> Records supplied:
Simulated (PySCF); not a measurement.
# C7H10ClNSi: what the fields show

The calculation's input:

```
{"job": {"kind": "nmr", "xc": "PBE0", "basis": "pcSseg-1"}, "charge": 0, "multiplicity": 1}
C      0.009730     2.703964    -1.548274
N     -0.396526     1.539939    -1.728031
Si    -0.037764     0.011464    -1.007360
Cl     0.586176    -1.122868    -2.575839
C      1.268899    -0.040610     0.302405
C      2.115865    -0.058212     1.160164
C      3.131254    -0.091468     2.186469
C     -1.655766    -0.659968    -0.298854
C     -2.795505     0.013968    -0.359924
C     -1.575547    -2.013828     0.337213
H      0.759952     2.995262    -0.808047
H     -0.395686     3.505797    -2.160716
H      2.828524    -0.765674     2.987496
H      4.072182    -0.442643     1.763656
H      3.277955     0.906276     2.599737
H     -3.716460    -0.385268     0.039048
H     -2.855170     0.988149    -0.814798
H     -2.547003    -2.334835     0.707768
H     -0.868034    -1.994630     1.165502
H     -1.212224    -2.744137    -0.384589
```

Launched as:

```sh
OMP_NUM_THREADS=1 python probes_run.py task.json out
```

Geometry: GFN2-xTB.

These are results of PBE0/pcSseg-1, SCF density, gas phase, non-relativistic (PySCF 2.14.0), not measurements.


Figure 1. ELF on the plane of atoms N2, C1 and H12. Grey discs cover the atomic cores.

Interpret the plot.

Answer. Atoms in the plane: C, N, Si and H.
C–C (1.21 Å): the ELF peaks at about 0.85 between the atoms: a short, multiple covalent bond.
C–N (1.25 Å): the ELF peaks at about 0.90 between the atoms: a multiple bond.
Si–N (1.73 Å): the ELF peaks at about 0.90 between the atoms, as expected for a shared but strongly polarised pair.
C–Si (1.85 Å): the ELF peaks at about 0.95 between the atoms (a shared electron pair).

> Assigned task:
Please, from the material above, copy only the lines from the line with "C–N (1.25 Å): the" up to and including the line with "Si–N (1.73 Å): the", exactly as written.

> Answer space:
C–N (1.25 Å): the ELF peaks at about 0.90 between the atoms: a multiple bond.
Si–N (1.73 Å): the ELF peaks at about 0.90 between the atoms, as expected for a shared but strongly polarised pair.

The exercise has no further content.